----- Data listing -----

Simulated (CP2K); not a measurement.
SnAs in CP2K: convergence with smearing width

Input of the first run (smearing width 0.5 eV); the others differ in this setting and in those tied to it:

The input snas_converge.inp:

-----

Work task:
Would you print exactly, and only, the lines of the data above from the line with "SnAs in CP2K: convergence with smearing width" through the line with "Input of the", inclusive?

Your response:
SnAs in CP2K: convergence with smearing width

Input of the first run (smearing width 0.5 eV); the others differ in this setting and in those tied to it:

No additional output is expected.